◆ **ACTIVITY**: Copy the data below in full, exactly as it appears.

◆ **RECORD EXCERPTS**:
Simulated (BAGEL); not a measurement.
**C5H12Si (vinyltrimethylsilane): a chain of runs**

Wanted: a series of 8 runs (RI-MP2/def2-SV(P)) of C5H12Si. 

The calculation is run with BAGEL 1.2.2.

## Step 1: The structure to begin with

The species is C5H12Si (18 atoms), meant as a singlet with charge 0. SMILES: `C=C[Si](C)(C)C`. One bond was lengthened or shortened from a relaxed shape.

◆ **TASK RESULT**:
Simulated (BAGEL); not a measurement.
**C5H12Si (vinyltrimethylsilane): a chain of runs**

Wanted: a series of 8 runs (RI-MP2/def2-SV(P)) of C5H12Si. 

The calculation is run with BAGEL 1.2.2.

## Step 1: The structure to begin with

The species is C5H12Si (18 atoms), meant as a singlet with charge 0. SMILES: `C=C[Si](C)(C)C`. One bond was lengthened or shortened from a relaxed shape.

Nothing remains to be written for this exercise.